#### [WORK TASK]
Everything from the first line of the records to the line containing "Level: GIAO OPBE/pcSseg-1", inclusive, is to be extracted exactly, and nothing more.

#### [SOURCE INFORMATION]
BEGIN

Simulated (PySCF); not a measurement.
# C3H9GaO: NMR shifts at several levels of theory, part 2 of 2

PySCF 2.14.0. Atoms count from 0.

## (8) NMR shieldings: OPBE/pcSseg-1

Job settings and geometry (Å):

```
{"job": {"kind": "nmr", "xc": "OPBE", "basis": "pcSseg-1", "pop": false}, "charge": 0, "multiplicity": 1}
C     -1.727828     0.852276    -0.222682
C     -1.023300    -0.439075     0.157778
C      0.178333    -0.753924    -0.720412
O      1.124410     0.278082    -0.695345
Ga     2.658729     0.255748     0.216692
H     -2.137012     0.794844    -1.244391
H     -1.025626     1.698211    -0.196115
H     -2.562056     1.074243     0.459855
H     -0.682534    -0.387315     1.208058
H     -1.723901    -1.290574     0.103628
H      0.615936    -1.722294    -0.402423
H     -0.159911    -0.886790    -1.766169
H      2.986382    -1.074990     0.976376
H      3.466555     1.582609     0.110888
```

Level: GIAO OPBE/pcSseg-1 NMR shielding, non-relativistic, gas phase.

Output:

END

#### [EXERCISE RESULT]
Simulated (PySCF); not a measurement.
# C3H9GaO: NMR shifts at several levels of theory, part 2 of 2

PySCF 2.14.0. Atoms count from 0.

## (8) NMR shieldings: OPBE/pcSseg-1

Job settings and geometry (Å):

```
{"job": {"kind": "nmr", "xc": "OPBE", "basis": "pcSseg-1", "pop": false}, "charge": 0, "multiplicity": 1}
C     -1.727828     0.852276    -0.222682
C     -1.023300    -0.439075     0.157778
C      0.178333    -0.753924    -0.720412
O      1.124410     0.278082    -0.695345
Ga     2.658729     0.255748     0.216692
H     -2.137012     0.794844    -1.244391
H     -1.025626     1.698211    -0.196115
H     -2.562056     1.074243     0.459855
H     -0.682534    -0.387315     1.208058
H     -1.723901    -1.290574     0.103628
H      0.615936    -1.722294    -0.402423
H     -0.159911    -0.886790    -1.766169
H      2.986382    -1.074990     0.976376
H      3.466555     1.582609     0.110888
```

Level: GIAO OPBE/pcSseg-1 NMR shielding, non-relativistic, gas phase.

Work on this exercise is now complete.